- Assignment
Repeat the records below exactly, beginning at the first line and finishing with the line that contains "From one set".

━━ Available data ━━
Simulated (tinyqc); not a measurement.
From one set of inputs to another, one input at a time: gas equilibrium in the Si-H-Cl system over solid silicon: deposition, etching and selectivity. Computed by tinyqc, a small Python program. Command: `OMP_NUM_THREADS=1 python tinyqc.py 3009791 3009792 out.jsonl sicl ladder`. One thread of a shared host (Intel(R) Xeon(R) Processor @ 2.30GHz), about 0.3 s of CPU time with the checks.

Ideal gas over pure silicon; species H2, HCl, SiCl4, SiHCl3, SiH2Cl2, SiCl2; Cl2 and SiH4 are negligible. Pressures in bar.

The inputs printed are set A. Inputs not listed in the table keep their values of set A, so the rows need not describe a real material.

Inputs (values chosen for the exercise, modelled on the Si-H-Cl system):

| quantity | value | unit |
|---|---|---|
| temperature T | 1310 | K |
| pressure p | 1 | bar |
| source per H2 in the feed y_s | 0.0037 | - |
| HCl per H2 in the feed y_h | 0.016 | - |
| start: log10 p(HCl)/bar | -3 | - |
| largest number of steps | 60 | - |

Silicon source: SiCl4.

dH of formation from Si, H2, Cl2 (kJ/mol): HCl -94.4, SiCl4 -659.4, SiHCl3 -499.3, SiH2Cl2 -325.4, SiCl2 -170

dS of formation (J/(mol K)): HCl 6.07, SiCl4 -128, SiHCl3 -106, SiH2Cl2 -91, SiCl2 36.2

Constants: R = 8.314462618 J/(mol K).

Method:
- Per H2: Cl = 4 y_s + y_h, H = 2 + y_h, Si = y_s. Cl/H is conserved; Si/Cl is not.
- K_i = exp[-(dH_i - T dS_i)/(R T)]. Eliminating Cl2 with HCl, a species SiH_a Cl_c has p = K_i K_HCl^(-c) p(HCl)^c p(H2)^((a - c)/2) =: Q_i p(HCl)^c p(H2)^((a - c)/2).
━━━

- Answer box
Simulated (tinyqc); not a measurement.
From one set of inputs to another, one input at a time: gas equilibrium in the Si-H-Cl system over solid silicon: deposition, etching and selectivity. Computed by tinyqc, a small Python program. Command: `OMP_NUM_THREADS=1 python tinyqc.py 3009791 3009792 out.jsonl sicl ladder`. One thread of a shared host (Intel(R) Xeon(R) Processor @ 2.30GHz), about 0.3 s of CPU time with the checks.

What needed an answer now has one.